<<<<
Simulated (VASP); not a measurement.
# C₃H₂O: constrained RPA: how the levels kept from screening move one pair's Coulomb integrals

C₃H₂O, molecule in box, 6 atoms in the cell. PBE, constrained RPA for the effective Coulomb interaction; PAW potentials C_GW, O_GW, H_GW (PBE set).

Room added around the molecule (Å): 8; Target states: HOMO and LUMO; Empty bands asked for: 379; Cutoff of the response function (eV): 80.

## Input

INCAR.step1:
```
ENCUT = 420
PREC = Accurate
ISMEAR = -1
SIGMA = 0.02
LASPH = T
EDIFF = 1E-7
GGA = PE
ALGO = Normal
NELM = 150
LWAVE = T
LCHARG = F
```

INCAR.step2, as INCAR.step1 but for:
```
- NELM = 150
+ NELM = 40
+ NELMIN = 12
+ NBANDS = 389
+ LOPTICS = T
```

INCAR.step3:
>>>>

WORK ITEM ::
Each entry needs to be copied out exactly as written.

RESULT ::
Simulated (VASP); not a measurement.
# C₃H₂O: constrained RPA: how the levels kept from screening move one pair's Coulomb integrals

C₃H₂O, molecule in box, 6 atoms in the cell. PBE, constrained RPA for the effective Coulomb interaction; PAW potentials C_GW, O_GW, H_GW (PBE set).

Room added around the molecule (Å): 8; Target states: HOMO and LUMO; Empty bands asked for: 379; Cutoff of the response function (eV): 80.

## Input

INCAR.step1:
```
ENCUT = 420
PREC = Accurate
ISMEAR = -1
SIGMA = 0.02
LASPH = T
EDIFF = 1E-7
GGA = PE
ALGO = Normal
NELM = 150
LWAVE = T
LCHARG = F
```

INCAR.step2, as INCAR.step1 but for:
```
- NELM = 150
+ NELM = 40
+ NELMIN = 12
+ NBANDS = 389
+ LOPTICS = T
```

INCAR.step3:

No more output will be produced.